**REQUIREMENT**
Each line of the entries, from the first to the line containing "distance is 2.58 Å.", is to be transcribed exactly as it stands; include no other lines.

◇ ◇ ◇ ◇ ◇ ◇ ◇

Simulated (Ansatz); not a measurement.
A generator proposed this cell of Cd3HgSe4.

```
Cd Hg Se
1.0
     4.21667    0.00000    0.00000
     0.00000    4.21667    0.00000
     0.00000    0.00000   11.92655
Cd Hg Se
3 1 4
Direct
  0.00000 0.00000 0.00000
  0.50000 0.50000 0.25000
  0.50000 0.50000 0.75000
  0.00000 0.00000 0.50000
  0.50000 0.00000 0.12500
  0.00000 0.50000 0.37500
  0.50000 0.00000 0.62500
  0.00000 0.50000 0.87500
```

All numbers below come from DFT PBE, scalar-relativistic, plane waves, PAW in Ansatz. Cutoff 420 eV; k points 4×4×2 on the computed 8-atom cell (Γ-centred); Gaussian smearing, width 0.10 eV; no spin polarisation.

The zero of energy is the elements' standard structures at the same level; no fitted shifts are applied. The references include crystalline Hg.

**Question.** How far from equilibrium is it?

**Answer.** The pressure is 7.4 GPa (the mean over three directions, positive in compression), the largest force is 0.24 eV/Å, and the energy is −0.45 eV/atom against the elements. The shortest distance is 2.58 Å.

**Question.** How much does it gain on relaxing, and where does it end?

◇ ◇ ◇ ◇ ◇ ◇ ◇

**REPLY**
Simulated (Ansatz); not a measurement.
A generator proposed this cell of Cd3HgSe4.

```
Cd Hg Se
1.0
     4.21667    0.00000    0.00000
     0.00000    4.21667    0.00000
     0.00000    0.00000   11.92655
Cd Hg Se
3 1 4
Direct
  0.00000 0.00000 0.00000
  0.50000 0.50000 0.25000
  0.50000 0.50000 0.75000
  0.00000 0.00000 0.50000
  0.50000 0.00000 0.12500
  0.00000 0.50000 0.37500
  0.50000 0.00000 0.62500
  0.00000 0.50000 0.87500
```

All numbers below come from DFT PBE, scalar-relativistic, plane waves, PAW in Ansatz. Cutoff 420 eV; k points 4×4×2 on the computed 8-atom cell (Γ-centred); Gaussian smearing, width 0.10 eV; no spin polarisation.

The zero of energy is the elements' standard structures at the same level; no fitted shifts are applied. The references include crystalline Hg.

**Question.** How far from equilibrium is it?

**Answer.** The pressure is 7.4 GPa (the mean over three directions, positive in compression), the largest force is 0.24 eV/Å, and the energy is −0.45 eV/atom against the elements. The shortest distance is 2.58 Å.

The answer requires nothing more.